Work task: Transcribe everything in the records, dropping and changing nothing.

Provided data:
######

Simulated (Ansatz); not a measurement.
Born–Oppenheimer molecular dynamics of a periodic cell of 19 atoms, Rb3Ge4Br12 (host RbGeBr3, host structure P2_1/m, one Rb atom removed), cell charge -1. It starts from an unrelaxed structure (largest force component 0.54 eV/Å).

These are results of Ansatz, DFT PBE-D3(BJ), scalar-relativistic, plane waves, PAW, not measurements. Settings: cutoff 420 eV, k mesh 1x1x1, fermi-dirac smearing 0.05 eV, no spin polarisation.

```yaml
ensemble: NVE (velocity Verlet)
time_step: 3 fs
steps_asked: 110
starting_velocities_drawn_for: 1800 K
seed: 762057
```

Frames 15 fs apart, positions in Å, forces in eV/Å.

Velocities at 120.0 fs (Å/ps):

######

Your response:
Simulated (Ansatz); not a measurement.
Born–Oppenheimer molecular dynamics of a periodic cell of 19 atoms, Rb3Ge4Br12 (host RbGeBr3, host structure P2_1/m, one Rb atom removed), cell charge -1. It starts from an unrelaxed structure (largest force component 0.54 eV/Å).

These are results of Ansatz, DFT PBE-D3(BJ), scalar-relativistic, plane waves, PAW, not measurements. Settings: cutoff 420 eV, k mesh 1x1x1, fermi-dirac smearing 0.05 eV, no spin polarisation.

```yaml
ensemble: NVE (velocity Verlet)
time_step: 3 fs
steps_asked: 110
starting_velocities_drawn_for: 1800 K
seed: 762057
```

Frames 15 fs apart, positions in Å, forces in eV/Å.

Velocities at 120.0 fs (Å/ps):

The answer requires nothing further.